* _Task item_:
The lines to repeat are those below from the one containing "K 2 | 7.87 |" down to the one containing "Å | Re | Im |", both included; reproduce them exactly and nothing else.

* _Data provided_:
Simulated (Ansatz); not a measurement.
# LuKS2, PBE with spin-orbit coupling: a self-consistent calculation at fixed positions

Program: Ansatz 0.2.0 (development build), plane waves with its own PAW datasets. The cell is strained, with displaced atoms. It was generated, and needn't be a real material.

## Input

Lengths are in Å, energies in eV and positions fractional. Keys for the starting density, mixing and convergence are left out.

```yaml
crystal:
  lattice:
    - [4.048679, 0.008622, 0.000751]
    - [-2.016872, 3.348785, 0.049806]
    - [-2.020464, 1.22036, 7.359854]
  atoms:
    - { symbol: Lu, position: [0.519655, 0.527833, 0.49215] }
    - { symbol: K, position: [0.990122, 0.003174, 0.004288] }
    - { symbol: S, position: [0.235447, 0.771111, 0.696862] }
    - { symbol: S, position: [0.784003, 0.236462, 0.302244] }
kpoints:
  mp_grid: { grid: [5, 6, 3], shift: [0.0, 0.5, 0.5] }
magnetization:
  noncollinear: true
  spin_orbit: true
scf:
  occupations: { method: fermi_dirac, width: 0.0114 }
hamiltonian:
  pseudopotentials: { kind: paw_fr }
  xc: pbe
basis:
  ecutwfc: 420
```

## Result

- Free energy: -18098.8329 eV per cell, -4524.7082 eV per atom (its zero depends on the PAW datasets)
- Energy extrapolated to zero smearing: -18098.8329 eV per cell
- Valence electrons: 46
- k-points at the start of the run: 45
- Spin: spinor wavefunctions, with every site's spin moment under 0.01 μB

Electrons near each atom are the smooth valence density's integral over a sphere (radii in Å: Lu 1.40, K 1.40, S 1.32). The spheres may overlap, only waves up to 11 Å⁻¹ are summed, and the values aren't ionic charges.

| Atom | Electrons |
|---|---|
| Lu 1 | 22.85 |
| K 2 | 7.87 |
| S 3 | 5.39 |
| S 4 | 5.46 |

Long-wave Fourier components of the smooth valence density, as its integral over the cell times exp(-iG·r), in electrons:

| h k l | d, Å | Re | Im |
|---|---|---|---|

* _Expected answer_:
| K 2 | 7.87 |
| S 3 | 5.39 |
| S 4 | 5.46 |

Long-wave Fourier components of the smooth valence density, as its integral over the cell times exp(-iG·r), in electrons:

| h k l | d, Å | Re | Im |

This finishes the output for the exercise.